* _DATASET_

* * * * *

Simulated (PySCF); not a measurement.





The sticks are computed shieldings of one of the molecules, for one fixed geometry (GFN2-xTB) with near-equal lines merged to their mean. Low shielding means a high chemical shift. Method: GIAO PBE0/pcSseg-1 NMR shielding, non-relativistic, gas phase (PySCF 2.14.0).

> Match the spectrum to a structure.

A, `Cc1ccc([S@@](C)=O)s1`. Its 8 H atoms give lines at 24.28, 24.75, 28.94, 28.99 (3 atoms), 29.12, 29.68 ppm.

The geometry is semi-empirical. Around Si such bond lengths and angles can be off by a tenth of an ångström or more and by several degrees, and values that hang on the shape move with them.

* * * * *

* _EXERCISE_
When you reach the end of the listing, print it again in full, exactly as given.

* _WRITTEN REPLY_
Simulated (PySCF); not a measurement.





The sticks are computed shieldings of one of the molecules, for one fixed geometry (GFN2-xTB) with near-equal lines merged to their mean. Low shielding means a high chemical shift. Method: GIAO PBE0/pcSseg-1 NMR shielding, non-relativistic, gas phase (PySCF 2.14.0).

> Match the spectrum to a structure.

A, `Cc1ccc([S@@](C)=O)s1`. Its 8 H atoms give lines at 24.28, 24.75, 28.94, 28.99 (3 atoms), 29.12, 29.68 ppm.

The geometry is semi-empirical. Around Si such bond lengths and angles can be off by a tenth of an ångström or more and by several degrees, and values that hang on the shape move with them.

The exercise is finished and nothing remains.